→ Dataset excerpts:
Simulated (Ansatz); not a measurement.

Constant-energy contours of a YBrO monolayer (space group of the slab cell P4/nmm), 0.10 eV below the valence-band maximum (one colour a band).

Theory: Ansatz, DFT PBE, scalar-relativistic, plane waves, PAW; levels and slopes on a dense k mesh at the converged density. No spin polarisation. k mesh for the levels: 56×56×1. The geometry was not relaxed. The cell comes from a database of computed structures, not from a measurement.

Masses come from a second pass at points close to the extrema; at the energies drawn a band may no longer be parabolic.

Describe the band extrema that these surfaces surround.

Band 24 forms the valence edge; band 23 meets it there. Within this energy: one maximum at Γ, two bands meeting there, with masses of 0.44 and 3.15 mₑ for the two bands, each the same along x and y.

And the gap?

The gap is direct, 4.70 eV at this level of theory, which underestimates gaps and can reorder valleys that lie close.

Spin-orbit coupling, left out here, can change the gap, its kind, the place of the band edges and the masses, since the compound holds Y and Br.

→ Assigned task:
Please return exactly the lines from the first line of the material through the one with "Theory: Ansatz, DFT", and no lines after it.

→ Problem solution:
Simulated (Ansatz); not a measurement.

Constant-energy contours of a YBrO monolayer (space group of the slab cell P4/nmm), 0.10 eV below the valence-band maximum (one colour a band).

Theory: Ansatz, DFT PBE, scalar-relativistic, plane waves, PAW; levels and slopes on a dense k mesh at the converged density. No spin polarisation. k mesh for the levels: 56×56×1. The geometry was not relaxed. The cell comes from a database of computed structures, not from a measurement.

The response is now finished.